Exercise
Set down the entries once more, exactly as they are written.

Provided information
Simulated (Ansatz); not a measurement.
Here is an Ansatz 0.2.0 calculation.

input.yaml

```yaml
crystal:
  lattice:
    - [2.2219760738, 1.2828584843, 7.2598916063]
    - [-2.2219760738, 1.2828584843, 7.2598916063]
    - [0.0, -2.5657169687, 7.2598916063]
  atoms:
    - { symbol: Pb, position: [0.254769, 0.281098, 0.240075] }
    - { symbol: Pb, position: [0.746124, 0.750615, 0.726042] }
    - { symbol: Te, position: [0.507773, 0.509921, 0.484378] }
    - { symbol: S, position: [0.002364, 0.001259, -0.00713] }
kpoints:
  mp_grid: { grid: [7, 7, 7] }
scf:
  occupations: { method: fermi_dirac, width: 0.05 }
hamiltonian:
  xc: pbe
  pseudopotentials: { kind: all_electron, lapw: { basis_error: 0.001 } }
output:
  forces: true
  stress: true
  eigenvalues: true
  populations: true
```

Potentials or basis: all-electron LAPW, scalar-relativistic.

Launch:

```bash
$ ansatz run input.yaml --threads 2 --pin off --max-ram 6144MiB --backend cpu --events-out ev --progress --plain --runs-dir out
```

Answer area
Simulated (Ansatz); not a measurement.
Here is an Ansatz 0.2.0 calculation.

input.yaml

```yaml
crystal:
  lattice:
    - [2.2219760738, 1.2828584843, 7.2598916063]
    - [-2.2219760738, 1.2828584843, 7.2598916063]
    - [0.0, -2.5657169687, 7.2598916063]
  atoms:
    - { symbol: Pb, position: [0.254769, 0.281098, 0.240075] }
    - { symbol: Pb, position: [0.746124, 0.750615, 0.726042] }
    - { symbol: Te, position: [0.507773, 0.509921, 0.484378] }
    - { symbol: S, position: [0.002364, 0.001259, -0.00713] }
kpoints:
  mp_grid: { grid: [7, 7, 7] }
scf:
  occupations: { method: fermi_dirac, width: 0.05 }
hamiltonian:
  xc: pbe
  pseudopotentials: { kind: all_electron, lapw: { basis_error: 0.001 } }
output:
  forces: true
  stress: true
  eigenvalues: true
  populations: true
```

Potentials or basis: all-electron LAPW, scalar-relativistic.

Launch:

```bash
$ ansatz run input.yaml --threads 2 --pin off --max-ram 6144MiB --backend cpu --events-out ev --progress --plain --runs-dir out
```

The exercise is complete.